[[ Provided data open ]]
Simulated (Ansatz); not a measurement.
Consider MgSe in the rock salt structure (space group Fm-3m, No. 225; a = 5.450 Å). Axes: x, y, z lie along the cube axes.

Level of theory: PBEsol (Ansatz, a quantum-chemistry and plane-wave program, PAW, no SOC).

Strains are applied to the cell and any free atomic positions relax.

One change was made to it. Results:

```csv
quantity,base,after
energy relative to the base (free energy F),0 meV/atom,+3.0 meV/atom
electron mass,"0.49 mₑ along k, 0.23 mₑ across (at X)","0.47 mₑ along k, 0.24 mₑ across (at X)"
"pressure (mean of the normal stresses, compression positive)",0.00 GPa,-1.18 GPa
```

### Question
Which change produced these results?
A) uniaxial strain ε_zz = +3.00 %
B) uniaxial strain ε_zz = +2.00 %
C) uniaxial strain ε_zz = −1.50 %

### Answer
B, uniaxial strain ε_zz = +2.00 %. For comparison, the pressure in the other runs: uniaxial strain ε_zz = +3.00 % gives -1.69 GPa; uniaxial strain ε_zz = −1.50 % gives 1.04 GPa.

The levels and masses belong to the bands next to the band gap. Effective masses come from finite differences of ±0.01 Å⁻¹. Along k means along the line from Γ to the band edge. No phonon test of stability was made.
[[ Provided data closed ]]

Exercise:
Could you return exactly the lines above from the line with "C) uniaxial strain ε_zz = −1.50 %" to the line with "B, uniaxial strain", both included, and nothing else?

Task solution:
C) uniaxial strain ε_zz = −1.50 %

### Answer
B, uniaxial strain ε_zz = +2.00 %. For comparison, the pressure in the other runs: uniaxial strain ε_zz = +3.00 % gives -1.69 GPa; uniaxial strain ε_zz = −1.50 % gives 1.04 GPa.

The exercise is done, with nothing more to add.